- _ACTIVITY_
A line containing "A single layer" appears in the material below. Return exactly every line from the first through that one, and only those.

▼▼▼

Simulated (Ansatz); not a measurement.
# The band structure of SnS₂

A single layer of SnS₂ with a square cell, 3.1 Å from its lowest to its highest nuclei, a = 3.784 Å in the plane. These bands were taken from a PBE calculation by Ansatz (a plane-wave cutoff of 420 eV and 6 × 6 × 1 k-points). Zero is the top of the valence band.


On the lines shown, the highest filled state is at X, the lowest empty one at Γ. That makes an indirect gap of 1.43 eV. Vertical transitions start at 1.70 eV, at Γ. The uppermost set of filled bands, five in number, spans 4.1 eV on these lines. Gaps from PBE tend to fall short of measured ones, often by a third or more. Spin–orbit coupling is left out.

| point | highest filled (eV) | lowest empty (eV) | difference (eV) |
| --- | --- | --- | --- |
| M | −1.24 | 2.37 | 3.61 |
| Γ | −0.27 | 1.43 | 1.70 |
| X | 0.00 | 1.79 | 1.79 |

▲▲▲

- _SOLUTION_
Simulated (Ansatz); not a measurement.
# The band structure of SnS₂

A single layer of SnS₂ with a square cell, 3.1 Å from its lowest to its highest nuclei, a = 3.784 Å in the plane. These bands were taken from a PBE calculation by Ansatz (a plane-wave cutoff of 420 eV and 6 × 6 × 1 k-points). Zero is the top of the valence band.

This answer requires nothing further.